Give the data again exactly, from its opening line through the line in which "PBE: the HOMO" appears.

**GIVEN INFORMATION**

↓↓↓

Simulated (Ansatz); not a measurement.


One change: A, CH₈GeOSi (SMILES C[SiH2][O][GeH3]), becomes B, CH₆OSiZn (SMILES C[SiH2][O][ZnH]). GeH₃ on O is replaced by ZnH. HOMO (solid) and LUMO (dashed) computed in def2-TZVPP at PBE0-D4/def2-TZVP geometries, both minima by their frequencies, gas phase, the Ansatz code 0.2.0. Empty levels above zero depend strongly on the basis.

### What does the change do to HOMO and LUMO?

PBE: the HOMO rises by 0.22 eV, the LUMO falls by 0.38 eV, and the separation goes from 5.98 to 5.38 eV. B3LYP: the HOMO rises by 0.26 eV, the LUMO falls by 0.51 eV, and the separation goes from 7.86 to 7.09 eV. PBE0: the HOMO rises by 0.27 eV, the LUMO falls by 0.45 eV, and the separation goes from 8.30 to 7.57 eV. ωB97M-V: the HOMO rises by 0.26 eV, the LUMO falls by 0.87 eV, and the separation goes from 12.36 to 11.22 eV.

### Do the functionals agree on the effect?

↑↑↑

**YOUR RESPONSE**
Simulated (Ansatz); not a measurement.


One change: A, CH₈GeOSi (SMILES C[SiH2][O][GeH3]), becomes B, CH₆OSiZn (SMILES C[SiH2][O][ZnH]). GeH₃ on O is replaced by ZnH. HOMO (solid) and LUMO (dashed) computed in def2-TZVPP at PBE0-D4/def2-TZVP geometries, both minima by their frequencies, gas phase, the Ansatz code 0.2.0. Empty levels above zero depend strongly on the basis.

### What does the change do to HOMO and LUMO?

PBE: the HOMO rises by 0.22 eV, the LUMO falls by 0.38 eV, and the separation goes from 5.98 to 5.38 eV. B3LYP: the HOMO rises by 0.26 eV, the LUMO falls by 0.51 eV, and the separation goes from 7.86 to 7.09 eV. PBE0: the HOMO rises by 0.27 eV, the LUMO falls by 0.45 eV, and the separation goes from 8.30 to 7.57 eV. ωB97M-V: the HOMO rises by 0.26 eV, the LUMO falls by 0.87 eV, and the separation goes from 12.36 to 11.22 eV.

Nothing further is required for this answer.